-----

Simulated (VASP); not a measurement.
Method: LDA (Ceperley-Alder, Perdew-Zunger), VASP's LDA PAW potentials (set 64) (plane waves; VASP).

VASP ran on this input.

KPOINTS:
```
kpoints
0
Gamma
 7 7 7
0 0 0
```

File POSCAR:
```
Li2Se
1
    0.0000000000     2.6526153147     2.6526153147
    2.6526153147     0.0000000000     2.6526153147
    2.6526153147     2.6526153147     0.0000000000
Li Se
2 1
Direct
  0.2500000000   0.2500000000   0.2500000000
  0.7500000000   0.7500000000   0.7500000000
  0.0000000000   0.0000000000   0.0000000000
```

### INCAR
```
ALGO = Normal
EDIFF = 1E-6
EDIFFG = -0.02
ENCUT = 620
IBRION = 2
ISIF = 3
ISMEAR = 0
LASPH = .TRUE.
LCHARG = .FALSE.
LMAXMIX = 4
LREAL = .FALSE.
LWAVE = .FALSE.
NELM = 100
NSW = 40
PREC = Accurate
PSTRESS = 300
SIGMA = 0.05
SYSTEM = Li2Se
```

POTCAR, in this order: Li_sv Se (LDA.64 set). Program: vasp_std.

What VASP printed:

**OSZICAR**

-----

Copy exactly the opening line of the material, the line bearing "POTCAR, in this", and every line between them. Include nothing else.

Simulated (VASP); not a measurement.
Method: LDA (Ceperley-Alder, Perdew-Zunger), VASP's LDA PAW potentials (set 64) (plane waves; VASP).

VASP ran on this input.

KPOINTS:
```
kpoints
0
Gamma
 7 7 7
0 0 0
```

File POSCAR:
```
Li2Se
1
    0.0000000000     2.6526153147     2.6526153147
    2.6526153147     0.0000000000     2.6526153147
    2.6526153147     2.6526153147     0.0000000000
Li Se
2 1
Direct
  0.2500000000   0.2500000000   0.2500000000
  0.7500000000   0.7500000000   0.7500000000
  0.0000000000   0.0000000000   0.0000000000
```

### INCAR
```
ALGO = Normal
EDIFF = 1E-6
EDIFFG = -0.02
ENCUT = 620
IBRION = 2
ISIF = 3
ISMEAR = 0
LASPH = .TRUE.
LCHARG = .FALSE.
LMAXMIX = 4
LREAL = .FALSE.
LWAVE = .FALSE.
NELM = 100
NSW = 40
PREC = Accurate
PSTRESS = 300
SIGMA = 0.05
SYSTEM = Li2Se
```

POTCAR, in this order: Li_sv Se (LDA.64 set). Program: vasp_std.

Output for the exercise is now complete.